= Beginning of Section =

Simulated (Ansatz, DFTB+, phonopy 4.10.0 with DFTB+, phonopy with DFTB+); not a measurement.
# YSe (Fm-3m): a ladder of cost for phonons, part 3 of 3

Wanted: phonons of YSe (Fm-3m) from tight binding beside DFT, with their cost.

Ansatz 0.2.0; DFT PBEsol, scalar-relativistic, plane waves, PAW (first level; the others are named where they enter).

= End of Section =

● Brief: Make a faithful copy of every record above.

● Expected answer:
Simulated (Ansatz, DFTB+, phonopy 4.10.0 with DFTB+, phonopy with DFTB+); not a measurement.
# YSe (Fm-3m): a ladder of cost for phonons, part 3 of 3

Wanted: phonons of YSe (Fm-3m) from tight binding beside DFT, with their cost.

Ansatz 0.2.0; DFT PBEsol, scalar-relativistic, plane waves, PAW (first level; the others are named where they enter).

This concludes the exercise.